Exact copies of the records below are required.

__MATERIAL PROVIDED__:

>>>

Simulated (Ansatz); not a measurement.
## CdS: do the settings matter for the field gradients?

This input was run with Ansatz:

<<<

__TASK RESPONSE__:
Simulated (Ansatz); not a measurement.
## CdS: do the settings matter for the field gradients?

This input was run with Ansatz:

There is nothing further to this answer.